■ WORK TASK
Give back the full listing, exactly as it is.

■ INFORMATION SHOWN
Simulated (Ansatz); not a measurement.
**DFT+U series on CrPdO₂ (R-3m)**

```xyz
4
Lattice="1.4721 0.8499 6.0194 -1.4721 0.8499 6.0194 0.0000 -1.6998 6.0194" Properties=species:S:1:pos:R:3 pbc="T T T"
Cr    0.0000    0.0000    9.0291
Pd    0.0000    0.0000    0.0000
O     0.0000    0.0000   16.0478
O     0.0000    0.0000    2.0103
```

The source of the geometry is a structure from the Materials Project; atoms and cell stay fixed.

■ TASK ANSWER
Simulated (Ansatz); not a measurement.
**DFT+U series on CrPdO₂ (R-3m)**

```xyz
4
Lattice="1.4721 0.8499 6.0194 -1.4721 0.8499 6.0194 0.0000 -1.6998 6.0194" Properties=species:S:1:pos:R:3 pbc="T T T"
Cr    0.0000    0.0000    9.0291
Pd    0.0000    0.0000    0.0000
O     0.0000    0.0000   16.0478
O     0.0000    0.0000    2.0103
```

The source of the geometry is a structure from the Materials Project; atoms and cell stay fixed.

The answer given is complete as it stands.